§ Extracted information
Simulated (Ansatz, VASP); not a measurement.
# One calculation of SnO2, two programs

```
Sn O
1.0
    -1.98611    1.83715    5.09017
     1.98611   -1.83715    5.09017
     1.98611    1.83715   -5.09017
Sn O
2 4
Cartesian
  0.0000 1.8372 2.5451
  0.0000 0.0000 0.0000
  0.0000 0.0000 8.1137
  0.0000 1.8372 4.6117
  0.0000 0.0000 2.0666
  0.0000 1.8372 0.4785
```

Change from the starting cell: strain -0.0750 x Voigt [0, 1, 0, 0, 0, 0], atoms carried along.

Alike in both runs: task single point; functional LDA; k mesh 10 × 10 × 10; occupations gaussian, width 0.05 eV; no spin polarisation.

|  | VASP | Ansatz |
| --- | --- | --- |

§ Brief
Write a verbatim copy of the listing above.

§ Response box
Simulated (Ansatz, VASP); not a measurement.
# One calculation of SnO2, two programs

```
Sn O
1.0
    -1.98611    1.83715    5.09017
     1.98611   -1.83715    5.09017
     1.98611    1.83715   -5.09017
Sn O
2 4
Cartesian
  0.0000 1.8372 2.5451
  0.0000 0.0000 0.0000
  0.0000 0.0000 8.1137
  0.0000 1.8372 4.6117
  0.0000 0.0000 2.0666
  0.0000 1.8372 0.4785
```

Change from the starting cell: strain -0.0750 x Voigt [0, 1, 0, 0, 0, 0], atoms carried along.

Alike in both runs: task single point; functional LDA; k mesh 10 × 10 × 10; occupations gaussian, width 0.05 eV; no spin polarisation.

|  | VASP | Ansatz |
| --- | --- | --- |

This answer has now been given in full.